_BRIEF_
Copy the records below verbatim, from the first line through the line containing "The structure was", inclusive, and output nothing else.

_GIVEN DATA_
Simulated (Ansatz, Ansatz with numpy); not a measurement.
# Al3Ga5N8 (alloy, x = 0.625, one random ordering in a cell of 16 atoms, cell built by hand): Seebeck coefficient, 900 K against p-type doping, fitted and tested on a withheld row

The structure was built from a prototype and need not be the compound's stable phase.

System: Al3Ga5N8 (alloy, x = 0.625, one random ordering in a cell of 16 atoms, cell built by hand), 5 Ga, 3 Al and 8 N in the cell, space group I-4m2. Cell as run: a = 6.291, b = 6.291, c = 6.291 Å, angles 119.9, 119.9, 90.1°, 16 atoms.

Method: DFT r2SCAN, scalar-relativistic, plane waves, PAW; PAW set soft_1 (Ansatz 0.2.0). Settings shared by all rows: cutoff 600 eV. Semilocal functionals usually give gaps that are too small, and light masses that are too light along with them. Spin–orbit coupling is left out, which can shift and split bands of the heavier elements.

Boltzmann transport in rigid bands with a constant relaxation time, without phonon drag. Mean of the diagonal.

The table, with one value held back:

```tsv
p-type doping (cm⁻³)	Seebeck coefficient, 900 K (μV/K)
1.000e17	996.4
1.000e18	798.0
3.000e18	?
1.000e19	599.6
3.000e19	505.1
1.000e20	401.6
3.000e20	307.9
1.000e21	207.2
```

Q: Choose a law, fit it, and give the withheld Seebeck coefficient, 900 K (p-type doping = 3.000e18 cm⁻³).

_TASK RESPONSE_
Simulated (Ansatz, Ansatz with numpy); not a measurement.
# Al3Ga5N8 (alloy, x = 0.625, one random ordering in a cell of 16 atoms, cell built by hand): Seebeck coefficient, 900 K against p-type doping, fitted and tested on a withheld row

The structure was built from a prototype and need not be the compound's stable phase.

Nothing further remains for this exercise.